Information given:
■ ■ ■

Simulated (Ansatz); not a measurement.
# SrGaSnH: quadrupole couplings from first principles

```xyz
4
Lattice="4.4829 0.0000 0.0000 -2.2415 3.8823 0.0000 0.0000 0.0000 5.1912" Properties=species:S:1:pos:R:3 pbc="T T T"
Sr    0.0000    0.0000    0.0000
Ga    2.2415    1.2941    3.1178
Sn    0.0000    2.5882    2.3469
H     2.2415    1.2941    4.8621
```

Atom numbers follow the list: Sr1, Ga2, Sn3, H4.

■ ■ ■

Action item: Reproduce the data shown above in its entirety, keeping each word as it is.

Problem solution:
Simulated (Ansatz); not a measurement.
# SrGaSnH: quadrupole couplings from first principles

```xyz
4
Lattice="4.4829 0.0000 0.0000 -2.2415 3.8823 0.0000 0.0000 0.0000 5.1912" Properties=species:S:1:pos:R:3 pbc="T T T"
Sr    0.0000    0.0000    0.0000
Ga    2.2415    1.2941    3.1178
Sn    0.0000    2.5882    2.3469
H     2.2415    1.2941    4.8621
```

Atom numbers follow the list: Sr1, Ga2, Sn3, H4.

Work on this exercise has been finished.